■ **Work order**
From the listing below, output only the lines starting at the line that has "The shells start" and ending at the line that has "This order needs a doubled cell of 8 atoms.", exactly as they appear, ends included.

■ **Recorded data**
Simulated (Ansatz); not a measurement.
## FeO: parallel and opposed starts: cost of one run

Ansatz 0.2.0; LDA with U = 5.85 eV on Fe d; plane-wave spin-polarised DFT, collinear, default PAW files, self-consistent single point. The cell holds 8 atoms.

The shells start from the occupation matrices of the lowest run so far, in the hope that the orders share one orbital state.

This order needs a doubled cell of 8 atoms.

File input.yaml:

■ **Response**
The shells start from the occupation matrices of the lowest run so far, in the hope that the orders share one orbital state.

This order needs a doubled cell of 8 atoms.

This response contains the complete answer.